§ **WORK ORDER**
Stop after the line with "# Strain and"; until then, please copy every line of the records word for word from the first.

§ **SUPPLIED RECORDS**
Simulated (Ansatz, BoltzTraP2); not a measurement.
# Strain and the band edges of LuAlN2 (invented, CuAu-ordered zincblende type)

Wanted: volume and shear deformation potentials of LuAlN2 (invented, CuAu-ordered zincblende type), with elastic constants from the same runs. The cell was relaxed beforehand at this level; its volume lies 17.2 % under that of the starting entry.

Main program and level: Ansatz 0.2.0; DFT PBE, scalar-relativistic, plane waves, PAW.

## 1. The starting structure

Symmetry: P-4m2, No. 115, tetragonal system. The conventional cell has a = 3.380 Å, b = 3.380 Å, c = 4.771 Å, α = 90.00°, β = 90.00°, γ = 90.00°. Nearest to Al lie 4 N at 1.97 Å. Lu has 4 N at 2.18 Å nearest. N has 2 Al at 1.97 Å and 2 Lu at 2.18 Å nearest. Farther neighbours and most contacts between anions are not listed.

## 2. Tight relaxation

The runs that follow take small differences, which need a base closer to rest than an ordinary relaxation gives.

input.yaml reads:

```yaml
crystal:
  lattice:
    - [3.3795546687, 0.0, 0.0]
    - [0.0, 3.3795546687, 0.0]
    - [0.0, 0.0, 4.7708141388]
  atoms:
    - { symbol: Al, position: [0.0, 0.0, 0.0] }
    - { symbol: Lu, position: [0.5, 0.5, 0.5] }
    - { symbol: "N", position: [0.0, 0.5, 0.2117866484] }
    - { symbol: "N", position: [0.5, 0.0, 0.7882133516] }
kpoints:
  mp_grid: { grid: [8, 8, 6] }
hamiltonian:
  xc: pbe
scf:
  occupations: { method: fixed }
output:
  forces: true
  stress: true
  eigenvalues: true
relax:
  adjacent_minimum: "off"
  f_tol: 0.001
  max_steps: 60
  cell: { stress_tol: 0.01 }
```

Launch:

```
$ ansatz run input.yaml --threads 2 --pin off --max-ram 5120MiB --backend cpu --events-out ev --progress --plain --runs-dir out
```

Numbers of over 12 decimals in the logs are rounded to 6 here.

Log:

§ **EXPECTED ANSWER**
Simulated (Ansatz, BoltzTraP2); not a measurement.
# Strain and the band edges of LuAlN2 (invented, CuAu-ordered zincblende type)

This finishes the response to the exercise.